Write out the listing below word for word.

[Opening DATA FOR ANALYSIS section]
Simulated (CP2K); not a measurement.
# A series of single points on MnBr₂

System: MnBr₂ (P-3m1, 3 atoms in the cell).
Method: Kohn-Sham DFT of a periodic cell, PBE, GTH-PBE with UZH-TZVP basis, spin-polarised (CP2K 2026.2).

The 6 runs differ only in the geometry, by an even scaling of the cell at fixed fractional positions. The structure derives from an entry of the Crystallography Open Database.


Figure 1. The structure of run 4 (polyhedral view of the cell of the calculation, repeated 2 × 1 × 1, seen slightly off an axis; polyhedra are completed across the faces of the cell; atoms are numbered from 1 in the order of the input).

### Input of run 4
[Closing DATA FOR ANALYSIS section]

## TASK RESULT
Simulated (CP2K); not a measurement.
# A series of single points on MnBr₂

System: MnBr₂ (P-3m1, 3 atoms in the cell).
Method: Kohn-Sham DFT of a periodic cell, PBE, GTH-PBE with UZH-TZVP basis, spin-polarised (CP2K 2026.2).

The 6 runs differ only in the geometry, by an even scaling of the cell at fixed fractional positions. The structure derives from an entry of the Crystallography Open Database.


Figure 1. The structure of run 4 (polyhedral view of the cell of the calculation, repeated 2 × 1 × 1, seen slightly off an axis; polyhedra are completed across the faces of the cell; atoms are numbered from 1 in the order of the input).

### Input of run 4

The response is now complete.